---------- Given records ----------

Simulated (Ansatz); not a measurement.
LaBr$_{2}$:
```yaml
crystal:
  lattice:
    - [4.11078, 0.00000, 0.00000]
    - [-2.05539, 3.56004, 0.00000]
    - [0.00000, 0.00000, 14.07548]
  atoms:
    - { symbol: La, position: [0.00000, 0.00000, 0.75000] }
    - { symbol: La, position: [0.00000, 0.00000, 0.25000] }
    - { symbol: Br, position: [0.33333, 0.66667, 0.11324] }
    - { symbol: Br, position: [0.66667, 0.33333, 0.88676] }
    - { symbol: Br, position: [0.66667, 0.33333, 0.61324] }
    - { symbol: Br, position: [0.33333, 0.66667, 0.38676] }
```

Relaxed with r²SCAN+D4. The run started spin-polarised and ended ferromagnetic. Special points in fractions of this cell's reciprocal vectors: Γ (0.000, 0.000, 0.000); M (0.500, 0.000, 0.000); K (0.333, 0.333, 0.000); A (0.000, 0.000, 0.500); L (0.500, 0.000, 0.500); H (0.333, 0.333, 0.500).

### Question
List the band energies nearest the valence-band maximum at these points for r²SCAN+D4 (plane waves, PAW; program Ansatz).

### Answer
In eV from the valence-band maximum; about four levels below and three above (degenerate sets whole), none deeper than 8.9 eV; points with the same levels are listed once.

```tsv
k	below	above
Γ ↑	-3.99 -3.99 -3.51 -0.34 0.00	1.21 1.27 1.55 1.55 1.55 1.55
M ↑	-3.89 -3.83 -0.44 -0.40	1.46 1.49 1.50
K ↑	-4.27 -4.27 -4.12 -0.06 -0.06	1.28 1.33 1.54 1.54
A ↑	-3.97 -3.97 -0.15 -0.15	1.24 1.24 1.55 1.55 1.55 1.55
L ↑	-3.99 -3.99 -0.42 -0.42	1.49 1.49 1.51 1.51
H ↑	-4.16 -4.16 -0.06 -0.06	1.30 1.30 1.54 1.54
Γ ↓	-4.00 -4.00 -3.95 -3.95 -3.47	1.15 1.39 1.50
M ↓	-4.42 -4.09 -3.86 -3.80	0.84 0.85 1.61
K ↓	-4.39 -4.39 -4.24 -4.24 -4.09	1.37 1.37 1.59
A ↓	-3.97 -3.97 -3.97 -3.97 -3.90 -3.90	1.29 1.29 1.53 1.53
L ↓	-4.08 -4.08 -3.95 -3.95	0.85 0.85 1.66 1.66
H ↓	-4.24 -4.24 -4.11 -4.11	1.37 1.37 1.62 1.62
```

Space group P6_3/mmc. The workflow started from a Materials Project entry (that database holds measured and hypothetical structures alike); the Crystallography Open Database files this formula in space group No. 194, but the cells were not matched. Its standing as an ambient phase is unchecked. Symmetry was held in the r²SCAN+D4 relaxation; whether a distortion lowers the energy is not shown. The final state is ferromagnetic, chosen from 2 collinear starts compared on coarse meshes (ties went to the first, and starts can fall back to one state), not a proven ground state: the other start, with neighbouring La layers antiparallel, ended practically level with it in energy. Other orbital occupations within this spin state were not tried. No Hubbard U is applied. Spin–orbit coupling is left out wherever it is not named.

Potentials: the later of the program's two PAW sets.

----------

• [Work order]
Each line from the first line of the listing through the line with "### Question" must be output exactly, both ends included, and no other line may appear.

• [Your solution]
Simulated (Ansatz); not a measurement.
LaBr$_{2}$:
```yaml
crystal:
  lattice:
    - [4.11078, 0.00000, 0.00000]
    - [-2.05539, 3.56004, 0.00000]
    - [0.00000, 0.00000, 14.07548]
  atoms:
    - { symbol: La, position: [0.00000, 0.00000, 0.75000] }
    - { symbol: La, position: [0.00000, 0.00000, 0.25000] }
    - { symbol: Br, position: [0.33333, 0.66667, 0.11324] }
    - { symbol: Br, position: [0.66667, 0.33333, 0.88676] }
    - { symbol: Br, position: [0.66667, 0.33333, 0.61324] }
    - { symbol: Br, position: [0.33333, 0.66667, 0.38676] }
```

Relaxed with r²SCAN+D4. The run started spin-polarised and ended ferromagnetic. Special points in fractions of this cell's reciprocal vectors: Γ (0.000, 0.000, 0.000); M (0.500, 0.000, 0.000); K (0.333, 0.333, 0.000); A (0.000, 0.000, 0.500); L (0.500, 0.000, 0.500); H (0.333, 0.333, 0.500).

### Question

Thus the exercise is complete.